_WORK TASK_:
Write out the data exactly, every line included.

_AVAILABLE DATA_:
§ §

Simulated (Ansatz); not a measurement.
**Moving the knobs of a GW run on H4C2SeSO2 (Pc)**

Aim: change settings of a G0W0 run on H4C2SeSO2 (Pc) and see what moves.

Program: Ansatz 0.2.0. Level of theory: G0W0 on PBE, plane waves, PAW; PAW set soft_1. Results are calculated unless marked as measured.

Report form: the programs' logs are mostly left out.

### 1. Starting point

§ §

_TASK SOLUTION_:
Simulated (Ansatz); not a measurement.
**Moving the knobs of a GW run on H4C2SeSO2 (Pc)**

Aim: change settings of a G0W0 run on H4C2SeSO2 (Pc) and see what moves.

Program: Ansatz 0.2.0. Level of theory: G0W0 on PBE, plane waves, PAW; PAW set soft_1. Results are calculated unless marked as measured.

Report form: the programs' logs are mostly left out.

### 1. Starting point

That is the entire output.